■ EXERCISE ■
Repeat exactly the lines from the start of the material below up to and including the "E. uniaxial strain ε_zz = +2.00 %" line.

■ DATA FOR REVIEW ■
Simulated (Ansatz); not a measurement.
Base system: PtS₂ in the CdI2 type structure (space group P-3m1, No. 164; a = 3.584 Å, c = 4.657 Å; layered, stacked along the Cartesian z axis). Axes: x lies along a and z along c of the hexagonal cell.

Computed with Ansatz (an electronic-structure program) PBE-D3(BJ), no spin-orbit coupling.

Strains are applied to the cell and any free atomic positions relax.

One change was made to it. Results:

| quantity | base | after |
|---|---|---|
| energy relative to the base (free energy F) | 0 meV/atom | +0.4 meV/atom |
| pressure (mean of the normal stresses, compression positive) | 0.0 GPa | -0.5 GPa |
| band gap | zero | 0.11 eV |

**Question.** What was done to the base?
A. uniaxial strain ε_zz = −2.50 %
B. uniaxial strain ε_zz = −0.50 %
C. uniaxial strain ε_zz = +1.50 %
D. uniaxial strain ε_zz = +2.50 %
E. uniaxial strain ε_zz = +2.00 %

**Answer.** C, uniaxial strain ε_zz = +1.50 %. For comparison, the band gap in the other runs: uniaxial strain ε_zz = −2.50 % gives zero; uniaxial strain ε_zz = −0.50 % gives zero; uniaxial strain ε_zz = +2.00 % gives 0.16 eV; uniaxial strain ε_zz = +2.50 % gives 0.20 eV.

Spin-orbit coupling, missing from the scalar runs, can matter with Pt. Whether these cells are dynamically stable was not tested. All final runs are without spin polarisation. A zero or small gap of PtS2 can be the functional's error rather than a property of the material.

■ RESPONSE BOX ■
Simulated (Ansatz); not a measurement.
Base system: PtS₂ in the CdI2 type structure (space group P-3m1, No. 164; a = 3.584 Å, c = 4.657 Å; layered, stacked along the Cartesian z axis). Axes: x lies along a and z along c of the hexagonal cell.

Computed with Ansatz (an electronic-structure program) PBE-D3(BJ), no spin-orbit coupling.

Strains are applied to the cell and any free atomic positions relax.

One change was made to it. Results:

| quantity | base | after |
|---|---|---|
| energy relative to the base (free energy F) | 0 meV/atom | +0.4 meV/atom |
| pressure (mean of the normal stresses, compression positive) | 0.0 GPa | -0.5 GPa |
| band gap | zero | 0.11 eV |

**Question.** What was done to the base?
A. uniaxial strain ε_zz = −2.50 %
B. uniaxial strain ε_zz = −0.50 %
C. uniaxial strain ε_zz = +1.50 %
D. uniaxial strain ε_zz = +2.50 %
E. uniaxial strain ε_zz = +2.00 %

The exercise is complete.